**Work order**
Copy all the records exactly; the complete set is the expected result.

**Information given**

§

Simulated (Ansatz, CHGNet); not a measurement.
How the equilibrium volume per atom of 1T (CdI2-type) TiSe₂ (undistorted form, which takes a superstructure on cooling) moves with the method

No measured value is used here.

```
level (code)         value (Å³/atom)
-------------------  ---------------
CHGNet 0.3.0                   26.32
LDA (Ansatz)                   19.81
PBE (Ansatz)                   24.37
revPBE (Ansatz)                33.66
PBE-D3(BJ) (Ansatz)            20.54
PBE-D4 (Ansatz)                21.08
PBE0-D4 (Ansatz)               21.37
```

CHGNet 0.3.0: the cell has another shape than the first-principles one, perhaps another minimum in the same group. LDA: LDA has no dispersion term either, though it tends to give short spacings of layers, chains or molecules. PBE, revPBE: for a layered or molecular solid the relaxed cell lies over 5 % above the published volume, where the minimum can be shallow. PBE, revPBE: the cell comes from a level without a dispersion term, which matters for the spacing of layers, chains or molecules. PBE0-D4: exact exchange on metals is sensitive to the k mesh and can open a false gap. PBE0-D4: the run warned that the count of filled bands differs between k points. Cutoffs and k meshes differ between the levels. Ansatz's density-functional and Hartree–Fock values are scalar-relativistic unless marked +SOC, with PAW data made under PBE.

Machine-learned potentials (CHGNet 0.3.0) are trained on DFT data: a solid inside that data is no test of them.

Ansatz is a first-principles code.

§

**Expected answer**
Simulated (Ansatz, CHGNet); not a measurement.
How the equilibrium volume per atom of 1T (CdI2-type) TiSe₂ (undistorted form, which takes a superstructure on cooling) moves with the method

No measured value is used here.

```
level (code)         value (Å³/atom)
-------------------  ---------------
CHGNet 0.3.0                   26.32
LDA (Ansatz)                   19.81
PBE (Ansatz)                   24.37
revPBE (Ansatz)                33.66
PBE-D3(BJ) (Ansatz)            20.54
PBE-D4 (Ansatz)                21.08
PBE0-D4 (Ansatz)               21.37
```

CHGNet 0.3.0: the cell has another shape than the first-principles one, perhaps another minimum in the same group. LDA: LDA has no dispersion term either, though it tends to give short spacings of layers, chains or molecules. PBE, revPBE: for a layered or molecular solid the relaxed cell lies over 5 % above the published volume, where the minimum can be shallow. PBE, revPBE: the cell comes from a level without a dispersion term, which matters for the spacing of layers, chains or molecules. PBE0-D4: exact exchange on metals is sensitive to the k mesh and can open a false gap. PBE0-D4: the run warned that the count of filled bands differs between k points. Cutoffs and k meshes differ between the levels. Ansatz's density-functional and Hartree–Fock values are scalar-relativistic unless marked +SOC, with PAW data made under PBE.

Machine-learned potentials (CHGNet 0.3.0) are trained on DFT data: a solid inside that data is no test of them.

Ansatz is a first-principles code.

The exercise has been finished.